┄┄┄┄┄┄┄┄┄┄
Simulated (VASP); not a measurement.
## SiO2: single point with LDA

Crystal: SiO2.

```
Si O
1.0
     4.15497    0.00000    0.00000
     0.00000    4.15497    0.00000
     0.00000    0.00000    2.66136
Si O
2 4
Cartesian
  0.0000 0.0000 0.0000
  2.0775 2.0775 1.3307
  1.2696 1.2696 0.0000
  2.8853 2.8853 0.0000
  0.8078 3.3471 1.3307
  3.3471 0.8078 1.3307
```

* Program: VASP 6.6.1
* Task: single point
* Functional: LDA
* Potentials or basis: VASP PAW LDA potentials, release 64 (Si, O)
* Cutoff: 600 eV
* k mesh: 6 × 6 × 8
┄┄┄┄┄┄┄┄┄┄

▶ _Exercise_
The material is to be written out once more, exactly and in full.

▶ _Exercise solution_
Simulated (VASP); not a measurement.
## SiO2: single point with LDA

Crystal: SiO2.

```
Si O
1.0
     4.15497    0.00000    0.00000
     0.00000    4.15497    0.00000
     0.00000    0.00000    2.66136
Si O
2 4
Cartesian
  0.0000 0.0000 0.0000
  2.0775 2.0775 1.3307
  1.2696 1.2696 0.0000
  2.8853 2.8853 0.0000
  0.8078 3.3471 1.3307
  3.3471 0.8078 1.3307
```

* Program: VASP 6.6.1
* Task: single point
* Functional: LDA
* Potentials or basis: VASP PAW LDA potentials, release 64 (Si, O)
* Cutoff: 600 eV
* k mesh: 6 × 6 × 8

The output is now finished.